Assigned task: Reproduce, from the lines below, exactly the stretch that begins at the line containing "Closest PBE0-D4 (−47.9" and ends at the line containing "From −52.0 kJ/mol", both included.

********
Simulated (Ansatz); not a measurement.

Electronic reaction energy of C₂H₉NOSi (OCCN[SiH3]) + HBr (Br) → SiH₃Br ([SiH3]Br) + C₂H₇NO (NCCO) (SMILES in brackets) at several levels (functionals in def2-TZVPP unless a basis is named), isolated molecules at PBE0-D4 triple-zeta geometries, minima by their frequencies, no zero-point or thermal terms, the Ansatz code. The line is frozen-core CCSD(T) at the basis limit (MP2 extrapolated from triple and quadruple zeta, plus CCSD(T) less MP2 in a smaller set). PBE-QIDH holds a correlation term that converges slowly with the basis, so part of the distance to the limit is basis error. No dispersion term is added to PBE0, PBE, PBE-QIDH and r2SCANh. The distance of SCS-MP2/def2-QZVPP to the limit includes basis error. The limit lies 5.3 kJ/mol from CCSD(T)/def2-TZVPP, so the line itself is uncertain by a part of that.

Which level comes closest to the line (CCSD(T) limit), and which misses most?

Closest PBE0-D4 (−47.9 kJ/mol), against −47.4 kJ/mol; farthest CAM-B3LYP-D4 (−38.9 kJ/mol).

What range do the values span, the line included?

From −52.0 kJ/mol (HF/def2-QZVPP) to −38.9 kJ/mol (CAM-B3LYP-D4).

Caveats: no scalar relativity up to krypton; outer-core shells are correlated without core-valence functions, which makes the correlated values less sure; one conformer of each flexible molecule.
********

Written answer:
Closest PBE0-D4 (−47.9 kJ/mol), against −47.4 kJ/mol; farthest CAM-B3LYP-D4 (−38.9 kJ/mol).

What range do the values span, the line included?

From −52.0 kJ/mol (HF/def2-QZVPP) to −38.9 kJ/mol (CAM-B3LYP-D4).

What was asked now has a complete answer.